ASSIGNED TASK — Beginning with the first line, please repeat the entries exactly and end on the line that contains "A: rms of the force components (eV/Å): 0.023.".

MATERIAL SUPPLIED —
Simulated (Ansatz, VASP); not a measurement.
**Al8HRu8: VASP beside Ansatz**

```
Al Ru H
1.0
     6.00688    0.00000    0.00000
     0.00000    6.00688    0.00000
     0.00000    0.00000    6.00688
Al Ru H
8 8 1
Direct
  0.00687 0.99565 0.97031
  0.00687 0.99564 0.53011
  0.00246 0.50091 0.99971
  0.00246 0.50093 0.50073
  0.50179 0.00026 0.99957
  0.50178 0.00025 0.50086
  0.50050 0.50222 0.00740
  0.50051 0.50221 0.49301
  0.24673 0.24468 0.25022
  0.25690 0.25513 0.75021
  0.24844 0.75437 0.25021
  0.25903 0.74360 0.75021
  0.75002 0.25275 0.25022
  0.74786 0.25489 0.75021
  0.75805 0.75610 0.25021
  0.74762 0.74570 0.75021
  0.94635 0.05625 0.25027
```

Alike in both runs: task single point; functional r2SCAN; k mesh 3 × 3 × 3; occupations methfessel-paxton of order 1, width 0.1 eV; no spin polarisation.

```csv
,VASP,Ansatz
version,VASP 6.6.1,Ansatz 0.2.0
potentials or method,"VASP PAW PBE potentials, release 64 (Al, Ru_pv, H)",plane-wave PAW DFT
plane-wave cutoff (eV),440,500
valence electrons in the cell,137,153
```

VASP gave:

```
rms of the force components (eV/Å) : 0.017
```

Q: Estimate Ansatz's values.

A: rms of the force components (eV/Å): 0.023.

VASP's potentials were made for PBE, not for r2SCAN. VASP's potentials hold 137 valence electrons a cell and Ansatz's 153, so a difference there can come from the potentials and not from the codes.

WRITTEN ANSWER —
Simulated (Ansatz, VASP); not a measurement.
**Al8HRu8: VASP beside Ansatz**

```
Al Ru H
1.0
     6.00688    0.00000    0.00000
     0.00000    6.00688    0.00000
     0.00000    0.00000    6.00688
Al Ru H
8 8 1
Direct
  0.00687 0.99565 0.97031
  0.00687 0.99564 0.53011
  0.00246 0.50091 0.99971
  0.00246 0.50093 0.50073
  0.50179 0.00026 0.99957
  0.50178 0.00025 0.50086
  0.50050 0.50222 0.00740
  0.50051 0.50221 0.49301
  0.24673 0.24468 0.25022
  0.25690 0.25513 0.75021
  0.24844 0.75437 0.25021
  0.25903 0.74360 0.75021
  0.75002 0.25275 0.25022
  0.74786 0.25489 0.75021
  0.75805 0.75610 0.25021
  0.74762 0.74570 0.75021
  0.94635 0.05625 0.25027
```

Alike in both runs: task single point; functional r2SCAN; k mesh 3 × 3 × 3; occupations methfessel-paxton of order 1, width 0.1 eV; no spin polarisation.

```csv
,VASP,Ansatz
version,VASP 6.6.1,Ansatz 0.2.0
potentials or method,"VASP PAW PBE potentials, release 64 (Al, Ru_pv, H)",plane-wave PAW DFT
plane-wave cutoff (eV),440,500
valence electrons in the cell,137,153
```

VASP gave:

```
rms of the force components (eV/Å) : 0.017
```

Q: Estimate Ansatz's values.

A: rms of the force components (eV/Å): 0.023.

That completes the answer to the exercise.